▸ **Required action**: Each record below must be written out again in exactly the same form.

Content starts

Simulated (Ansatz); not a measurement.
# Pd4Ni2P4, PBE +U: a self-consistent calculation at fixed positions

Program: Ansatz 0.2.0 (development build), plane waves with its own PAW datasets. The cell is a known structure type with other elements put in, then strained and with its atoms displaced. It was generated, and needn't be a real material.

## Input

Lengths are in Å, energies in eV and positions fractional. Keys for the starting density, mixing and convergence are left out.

Content ends

▸ **Task response**:
Simulated (Ansatz); not a measurement.
# Pd4Ni2P4, PBE +U: a self-consistent calculation at fixed positions

Program: Ansatz 0.2.0 (development build), plane waves with its own PAW datasets. The cell is a known structure type with other elements put in, then strained and with its atoms displaced. It was generated, and needn't be a real material.

## Input

Lengths are in Å, energies in eV and positions fractional. Keys for the starting density, mixing and convergence are left out.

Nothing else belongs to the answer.